REQUIRED ACTION
Please output, without any change, the lines of the material below from the very first through the one with "With the Python package of Ansatz (0.2.0).".

INFORMATION
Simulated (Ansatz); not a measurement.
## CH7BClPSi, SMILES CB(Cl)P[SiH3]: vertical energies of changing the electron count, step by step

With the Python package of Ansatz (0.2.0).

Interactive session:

TASK OUTPUT
Simulated (Ansatz); not a measurement.
## CH7BClPSi, SMILES CB(Cl)P[SiH3]: vertical energies of changing the electron count, step by step

With the Python package of Ansatz (0.2.0).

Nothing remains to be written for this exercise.